_ASSIGNMENT_. Nothing is to be left out; print all the entries exactly.

★ ★ ★

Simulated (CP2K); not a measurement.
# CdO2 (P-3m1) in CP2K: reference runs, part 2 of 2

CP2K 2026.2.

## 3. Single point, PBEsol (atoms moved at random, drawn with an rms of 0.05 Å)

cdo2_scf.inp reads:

★ ★ ★

_WRITTEN RESPONSE_.
Simulated (CP2K); not a measurement.
# CdO2 (P-3m1) in CP2K: reference runs, part 2 of 2

CP2K 2026.2.

## 3. Single point, PBEsol (atoms moved at random, drawn with an rms of 0.05 Å)

cdo2_scf.inp reads:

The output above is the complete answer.